========================================================================
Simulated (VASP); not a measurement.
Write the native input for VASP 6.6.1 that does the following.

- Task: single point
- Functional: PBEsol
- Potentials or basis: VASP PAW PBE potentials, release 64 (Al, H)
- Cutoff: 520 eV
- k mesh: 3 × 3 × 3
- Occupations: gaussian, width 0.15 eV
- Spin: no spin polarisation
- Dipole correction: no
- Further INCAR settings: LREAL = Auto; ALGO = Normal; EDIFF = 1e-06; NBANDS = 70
========================================================================

> _REQUIRED ACTION_: Every record above should be output exactly.

> _REPLY_:
Simulated (VASP); not a measurement.
Write the native input for VASP 6.6.1 that does the following.

- Task: single point
- Functional: PBEsol
- Potentials or basis: VASP PAW PBE potentials, release 64 (Al, H)
- Cutoff: 520 eV
- k mesh: 3 × 3 × 3
- Occupations: gaussian, width 0.15 eV
- Spin: no spin polarisation
- Dipole correction: no
- Further INCAR settings: LREAL = Auto; ALGO = Normal; EDIFF = 1e-06; NBANDS = 70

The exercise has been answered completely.